- - - -

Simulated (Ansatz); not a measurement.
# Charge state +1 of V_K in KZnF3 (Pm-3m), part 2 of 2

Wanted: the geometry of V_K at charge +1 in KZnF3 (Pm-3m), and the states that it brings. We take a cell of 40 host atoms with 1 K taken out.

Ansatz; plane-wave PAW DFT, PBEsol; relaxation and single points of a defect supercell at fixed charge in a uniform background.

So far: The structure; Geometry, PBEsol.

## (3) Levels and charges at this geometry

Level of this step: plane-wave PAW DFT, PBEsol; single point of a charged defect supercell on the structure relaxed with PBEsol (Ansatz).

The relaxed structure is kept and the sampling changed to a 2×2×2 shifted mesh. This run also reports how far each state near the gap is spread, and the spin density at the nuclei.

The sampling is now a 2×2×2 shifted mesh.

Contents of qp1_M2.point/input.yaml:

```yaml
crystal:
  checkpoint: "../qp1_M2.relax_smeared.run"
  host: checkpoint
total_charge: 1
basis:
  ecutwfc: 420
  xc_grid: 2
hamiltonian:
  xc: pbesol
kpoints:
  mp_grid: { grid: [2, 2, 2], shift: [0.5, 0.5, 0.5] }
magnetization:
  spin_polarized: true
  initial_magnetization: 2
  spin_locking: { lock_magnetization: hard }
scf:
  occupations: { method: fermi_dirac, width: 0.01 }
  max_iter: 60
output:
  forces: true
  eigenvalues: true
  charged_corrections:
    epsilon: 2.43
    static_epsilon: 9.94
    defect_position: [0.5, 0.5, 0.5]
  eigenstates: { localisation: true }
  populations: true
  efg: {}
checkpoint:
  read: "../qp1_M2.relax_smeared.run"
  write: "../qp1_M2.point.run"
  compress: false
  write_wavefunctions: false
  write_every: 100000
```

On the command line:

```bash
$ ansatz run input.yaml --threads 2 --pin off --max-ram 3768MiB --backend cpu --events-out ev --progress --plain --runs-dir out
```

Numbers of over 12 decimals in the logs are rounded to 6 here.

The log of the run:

- - - -

ASSIGNMENT:
Give back exactly the lines from the beginning of the records through the line containing "Level of this", and only those.

EXERCISE OUTPUT:
Simulated (Ansatz); not a measurement.
# Charge state +1 of V_K in KZnF3 (Pm-3m), part 2 of 2

Wanted: the geometry of V_K at charge +1 in KZnF3 (Pm-3m), and the states that it brings. We take a cell of 40 host atoms with 1 K taken out.

Ansatz; plane-wave PAW DFT, PBEsol; relaxation and single points of a defect supercell at fixed charge in a uniform background.

So far: The structure; Geometry, PBEsol.

## (3) Levels and charges at this geometry

Level of this step: plane-wave PAW DFT, PBEsol; single point of a charged defect supercell on the structure relaxed with PBEsol (Ansatz).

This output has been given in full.